Work item — Nothing should be omitted: restate the full listing word for word.

Excerpted records —
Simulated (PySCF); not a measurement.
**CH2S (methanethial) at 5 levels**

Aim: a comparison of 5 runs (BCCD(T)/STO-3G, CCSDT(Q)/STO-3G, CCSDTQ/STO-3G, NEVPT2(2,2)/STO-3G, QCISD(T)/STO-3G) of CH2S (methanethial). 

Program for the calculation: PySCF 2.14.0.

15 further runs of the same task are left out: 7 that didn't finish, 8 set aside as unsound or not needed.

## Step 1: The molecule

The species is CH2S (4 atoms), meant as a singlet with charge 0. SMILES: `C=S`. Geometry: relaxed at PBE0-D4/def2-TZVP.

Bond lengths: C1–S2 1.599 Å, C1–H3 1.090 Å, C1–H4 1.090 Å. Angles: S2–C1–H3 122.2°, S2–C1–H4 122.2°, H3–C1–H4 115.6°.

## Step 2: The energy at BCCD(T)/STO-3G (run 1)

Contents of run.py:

Answer section —
Simulated (PySCF); not a measurement.
**CH2S (methanethial) at 5 levels**

Aim: a comparison of 5 runs (BCCD(T)/STO-3G, CCSDT(Q)/STO-3G, CCSDTQ/STO-3G, NEVPT2(2,2)/STO-3G, QCISD(T)/STO-3G) of CH2S (methanethial). 

Program for the calculation: PySCF 2.14.0.

15 further runs of the same task are left out: 7 that didn't finish, 8 set aside as unsound or not needed.

## Step 1: The molecule

The species is CH2S (4 atoms), meant as a singlet with charge 0. SMILES: `C=S`. Geometry: relaxed at PBE0-D4/def2-TZVP.

Bond lengths: C1–S2 1.599 Å, C1–H3 1.090 Å, C1–H4 1.090 Å. Angles: S2–C1–H3 122.2°, S2–C1–H4 122.2°, H3–C1–H4 115.6°.

## Step 2: The energy at BCCD(T)/STO-3G (run 1)

Contents of run.py:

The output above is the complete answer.